PROVIDED RECORDS section start

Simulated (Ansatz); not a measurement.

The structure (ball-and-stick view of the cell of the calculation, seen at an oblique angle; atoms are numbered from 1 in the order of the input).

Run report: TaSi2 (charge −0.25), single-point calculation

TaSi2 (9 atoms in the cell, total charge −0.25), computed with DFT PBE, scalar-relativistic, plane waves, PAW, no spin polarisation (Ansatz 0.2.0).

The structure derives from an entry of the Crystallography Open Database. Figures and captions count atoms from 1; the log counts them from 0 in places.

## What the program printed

PROVIDED RECORDS section end

ASSIGNED TASK
Using the records above, set down exactly the lines from the one with "TaSi2 (9 atoms" through the one with "The structure derives", inclusive, and nothing more.

WRITTEN SOLUTION
TaSi2 (9 atoms in the cell, total charge −0.25), computed with DFT PBE, scalar-relativistic, plane waves, PAW, no spin polarisation (Ansatz 0.2.0).

The structure derives from an entry of the Crystallography Open Database. Figures and captions count atoms from 1; the log counts them from 0 in places.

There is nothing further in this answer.